Produce the listing below again, exactly as shown.

[Supplied information — start]
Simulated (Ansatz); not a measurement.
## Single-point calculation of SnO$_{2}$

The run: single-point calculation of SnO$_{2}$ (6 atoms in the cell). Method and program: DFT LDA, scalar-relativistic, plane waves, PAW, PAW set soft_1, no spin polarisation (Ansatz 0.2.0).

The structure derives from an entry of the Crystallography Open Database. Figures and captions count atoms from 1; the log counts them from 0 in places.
[Supplied information — finish]

Written answer:
Simulated (Ansatz); not a measurement.
## Single-point calculation of SnO$_{2}$

The run: single-point calculation of SnO$_{2}$ (6 atoms in the cell). Method and program: DFT LDA, scalar-relativistic, plane waves, PAW, PAW set soft_1, no spin polarisation (Ansatz 0.2.0).

The structure derives from an entry of the Crystallography Open Database. Figures and captions count atoms from 1; the log counts them from 0 in places.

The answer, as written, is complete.